Work task:
Nothing should be left out: output all of the entries exactly.

Supplied records:
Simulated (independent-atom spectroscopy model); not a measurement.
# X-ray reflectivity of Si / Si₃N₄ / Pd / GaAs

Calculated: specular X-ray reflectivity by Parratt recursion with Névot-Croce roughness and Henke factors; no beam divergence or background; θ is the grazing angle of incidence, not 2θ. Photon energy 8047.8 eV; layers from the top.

Written reply:
Simulated (independent-atom spectroscopy model); not a measurement.
# X-ray reflectivity of Si / Si₃N₄ / Pd / GaAs

Calculated: specular X-ray reflectivity by Parratt recursion with Névot-Croce roughness and Henke factors; no beam divergence or background; θ is the grazing angle of incidence, not 2θ. Photon energy 8047.8 eV; layers from the top.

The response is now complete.